Listed records: Begin

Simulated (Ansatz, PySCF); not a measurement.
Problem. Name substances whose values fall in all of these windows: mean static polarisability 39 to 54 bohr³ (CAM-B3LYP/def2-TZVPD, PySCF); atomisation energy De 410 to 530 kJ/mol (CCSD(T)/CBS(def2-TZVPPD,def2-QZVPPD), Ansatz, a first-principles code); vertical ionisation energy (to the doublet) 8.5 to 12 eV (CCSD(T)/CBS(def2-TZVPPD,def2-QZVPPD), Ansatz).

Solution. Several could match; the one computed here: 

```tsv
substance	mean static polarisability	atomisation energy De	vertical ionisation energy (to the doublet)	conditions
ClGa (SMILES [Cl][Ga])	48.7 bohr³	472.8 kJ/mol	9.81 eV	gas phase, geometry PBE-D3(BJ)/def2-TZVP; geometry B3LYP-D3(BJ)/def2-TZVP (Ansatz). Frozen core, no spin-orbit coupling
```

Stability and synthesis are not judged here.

Listed records: End

Requirement
Recopy the entries above in their entirety, exactly.

Answer space
Simulated (Ansatz, PySCF); not a measurement.
Problem. Name substances whose values fall in all of these windows: mean static polarisability 39 to 54 bohr³ (CAM-B3LYP/def2-TZVPD, PySCF); atomisation energy De 410 to 530 kJ/mol (CCSD(T)/CBS(def2-TZVPPD,def2-QZVPPD), Ansatz, a first-principles code); vertical ionisation energy (to the doublet) 8.5 to 12 eV (CCSD(T)/CBS(def2-TZVPPD,def2-QZVPPD), Ansatz).

Solution. Several could match; the one computed here: 

```tsv
substance	mean static polarisability	atomisation energy De	vertical ionisation energy (to the doublet)	conditions
ClGa (SMILES [Cl][Ga])	48.7 bohr³	472.8 kJ/mol	9.81 eV	gas phase, geometry PBE-D3(BJ)/def2-TZVP; geometry B3LYP-D3(BJ)/def2-TZVP (Ansatz). Frozen core, no spin-orbit coupling
```

Stability and synthesis are not judged here.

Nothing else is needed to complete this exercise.